▬▬▬▬▬▬
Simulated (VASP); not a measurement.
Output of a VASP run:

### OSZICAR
▬▬▬▬▬▬

▶ [EXERCISE]
Would you copy, word for word, only the lines from the start of the listing to the one that contains "Output of a", both included?

▶ [YOUR SOLUTION]
Simulated (VASP); not a measurement.
Output of a VASP run:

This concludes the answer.